GIVEN ENTRIES.
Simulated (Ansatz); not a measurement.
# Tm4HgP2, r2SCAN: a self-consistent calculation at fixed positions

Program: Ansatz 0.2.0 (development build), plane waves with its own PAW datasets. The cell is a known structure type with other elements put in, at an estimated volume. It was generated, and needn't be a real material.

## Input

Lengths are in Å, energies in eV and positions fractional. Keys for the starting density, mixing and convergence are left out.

WORK TASK.
All entries must be repeated exactly.

EXERCISE SOLUTION.
Simulated (Ansatz); not a measurement.
# Tm4HgP2, r2SCAN: a self-consistent calculation at fixed positions

Program: Ansatz 0.2.0 (development build), plane waves with its own PAW datasets. The cell is a known structure type with other elements put in, at an estimated volume. It was generated, and needn't be a real material.

## Input

Lengths are in Å, energies in eV and positions fractional. Keys for the starting density, mixing and convergence are left out.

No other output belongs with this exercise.